Supplied material:
########

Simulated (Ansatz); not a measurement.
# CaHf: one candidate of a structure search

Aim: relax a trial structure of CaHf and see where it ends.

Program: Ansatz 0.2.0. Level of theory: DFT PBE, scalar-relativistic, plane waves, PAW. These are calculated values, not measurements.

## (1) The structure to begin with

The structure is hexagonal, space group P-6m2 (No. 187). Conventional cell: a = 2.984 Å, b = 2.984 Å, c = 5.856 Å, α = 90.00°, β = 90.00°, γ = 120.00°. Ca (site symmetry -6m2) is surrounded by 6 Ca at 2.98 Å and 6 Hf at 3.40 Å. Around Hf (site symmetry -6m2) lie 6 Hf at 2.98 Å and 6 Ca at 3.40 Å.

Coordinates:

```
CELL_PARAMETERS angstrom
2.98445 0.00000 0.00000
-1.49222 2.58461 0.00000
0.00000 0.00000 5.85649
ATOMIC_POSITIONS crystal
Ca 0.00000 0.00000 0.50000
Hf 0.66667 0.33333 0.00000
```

########

Work request: Only the lines above starting at the line that holds "# CaHf: one candidate of a structure search" and ending at the line that holds "The structure is" are to be repeated, exactly and in full.

Response box:
# CaHf: one candidate of a structure search

Aim: relax a trial structure of CaHf and see where it ends.

Program: Ansatz 0.2.0. Level of theory: DFT PBE, scalar-relativistic, plane waves, PAW. These are calculated values, not measurements.

## (1) The structure to begin with

The structure is hexagonal, space group P-6m2 (No. 187). Conventional cell: a = 2.984 Å, b = 2.984 Å, c = 5.856 Å, α = 90.00°, β = 90.00°, γ = 120.00°. Ca (site symmetry -6m2) is surrounded by 6 Ca at 2.98 Å and 6 Hf at 3.40 Å. Around Hf (site symmetry -6m2) lie 6 Hf at 2.98 Å and 6 Ca at 3.40 Å.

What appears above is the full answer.